* DATASET EXTRACT:
##############################
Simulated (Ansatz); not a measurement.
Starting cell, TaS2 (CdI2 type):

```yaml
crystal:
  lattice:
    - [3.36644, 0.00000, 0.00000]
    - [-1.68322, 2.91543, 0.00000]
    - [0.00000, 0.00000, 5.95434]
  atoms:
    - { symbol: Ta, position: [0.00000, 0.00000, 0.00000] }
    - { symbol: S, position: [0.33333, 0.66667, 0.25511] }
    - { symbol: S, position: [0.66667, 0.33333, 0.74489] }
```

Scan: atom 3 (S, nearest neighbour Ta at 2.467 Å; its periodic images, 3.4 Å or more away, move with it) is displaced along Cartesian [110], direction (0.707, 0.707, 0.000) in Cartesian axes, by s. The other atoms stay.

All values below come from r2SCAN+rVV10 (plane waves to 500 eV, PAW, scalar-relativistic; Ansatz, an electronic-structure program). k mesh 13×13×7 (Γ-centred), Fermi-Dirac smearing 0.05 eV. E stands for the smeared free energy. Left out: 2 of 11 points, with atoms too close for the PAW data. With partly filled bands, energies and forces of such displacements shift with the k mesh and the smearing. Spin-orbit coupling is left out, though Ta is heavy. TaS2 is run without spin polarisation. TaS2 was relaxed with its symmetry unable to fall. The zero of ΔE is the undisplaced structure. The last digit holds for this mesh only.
##############################

* WORK TASK: Repeat the data. Keep every word the same.

* RESULT:
Simulated (Ansatz); not a measurement.
Starting cell, TaS2 (CdI2 type):

```yaml
crystal:
  lattice:
    - [3.36644, 0.00000, 0.00000]
    - [-1.68322, 2.91543, 0.00000]
    - [0.00000, 0.00000, 5.95434]
  atoms:
    - { symbol: Ta, position: [0.00000, 0.00000, 0.00000] }
    - { symbol: S, position: [0.33333, 0.66667, 0.25511] }
    - { symbol: S, position: [0.66667, 0.33333, 0.74489] }
```

Scan: atom 3 (S, nearest neighbour Ta at 2.467 Å; its periodic images, 3.4 Å or more away, move with it) is displaced along Cartesian [110], direction (0.707, 0.707, 0.000) in Cartesian axes, by s. The other atoms stay.

All values below come from r2SCAN+rVV10 (plane waves to 500 eV, PAW, scalar-relativistic; Ansatz, an electronic-structure program). k mesh 13×13×7 (Γ-centred), Fermi-Dirac smearing 0.05 eV. E stands for the smeared free energy. Left out: 2 of 11 points, with atoms too close for the PAW data. With partly filled bands, energies and forces of such displacements shift with the k mesh and the smearing. Spin-orbit coupling is left out, though Ta is heavy. TaS2 is run without spin polarisation. TaS2 was relaxed with its symmetry unable to fall. The zero of ΔE is the undisplaced structure. The last digit holds for this mesh only.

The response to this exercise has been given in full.